**Work item:**
Up to and including the line that contains "### Step 33.", write out each line of the material from its first line, exactly.

**Extracted information:**
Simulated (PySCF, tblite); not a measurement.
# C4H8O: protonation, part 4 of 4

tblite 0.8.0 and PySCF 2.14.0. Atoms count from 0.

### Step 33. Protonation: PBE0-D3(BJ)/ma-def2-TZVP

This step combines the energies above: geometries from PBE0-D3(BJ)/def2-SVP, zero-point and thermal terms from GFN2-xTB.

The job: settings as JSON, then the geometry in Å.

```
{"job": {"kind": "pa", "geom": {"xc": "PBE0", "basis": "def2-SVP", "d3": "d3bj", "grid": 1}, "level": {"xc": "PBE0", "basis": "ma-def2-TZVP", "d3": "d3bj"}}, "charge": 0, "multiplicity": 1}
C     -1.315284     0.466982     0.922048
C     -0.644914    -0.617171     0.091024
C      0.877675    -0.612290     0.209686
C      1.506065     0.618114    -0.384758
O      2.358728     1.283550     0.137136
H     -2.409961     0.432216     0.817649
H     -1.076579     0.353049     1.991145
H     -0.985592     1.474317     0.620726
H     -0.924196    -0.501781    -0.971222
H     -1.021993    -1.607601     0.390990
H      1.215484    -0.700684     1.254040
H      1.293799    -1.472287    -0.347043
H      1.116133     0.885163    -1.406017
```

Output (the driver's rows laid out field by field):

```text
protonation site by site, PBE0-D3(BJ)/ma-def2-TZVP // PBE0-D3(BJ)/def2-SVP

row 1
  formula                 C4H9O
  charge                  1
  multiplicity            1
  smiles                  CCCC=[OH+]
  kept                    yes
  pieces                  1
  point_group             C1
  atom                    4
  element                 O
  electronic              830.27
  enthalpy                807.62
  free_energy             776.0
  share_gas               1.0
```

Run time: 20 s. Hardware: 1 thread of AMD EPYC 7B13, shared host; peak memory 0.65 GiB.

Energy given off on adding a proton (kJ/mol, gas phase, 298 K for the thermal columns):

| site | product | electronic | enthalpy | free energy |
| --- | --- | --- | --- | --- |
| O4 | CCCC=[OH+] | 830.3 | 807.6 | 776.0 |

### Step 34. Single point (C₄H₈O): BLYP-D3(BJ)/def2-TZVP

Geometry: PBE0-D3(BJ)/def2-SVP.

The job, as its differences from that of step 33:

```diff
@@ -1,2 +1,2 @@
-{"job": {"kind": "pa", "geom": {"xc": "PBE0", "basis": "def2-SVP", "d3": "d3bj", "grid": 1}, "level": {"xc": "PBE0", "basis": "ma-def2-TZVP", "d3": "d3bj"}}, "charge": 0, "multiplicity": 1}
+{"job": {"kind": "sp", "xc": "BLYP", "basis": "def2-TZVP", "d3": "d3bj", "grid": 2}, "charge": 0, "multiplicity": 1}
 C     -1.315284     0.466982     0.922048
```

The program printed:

**Answer area:**
Simulated (PySCF, tblite); not a measurement.
# C4H8O: protonation, part 4 of 4

tblite 0.8.0 and PySCF 2.14.0. Atoms count from 0.

### Step 33. Protonation: PBE0-D3(BJ)/ma-def2-TZVP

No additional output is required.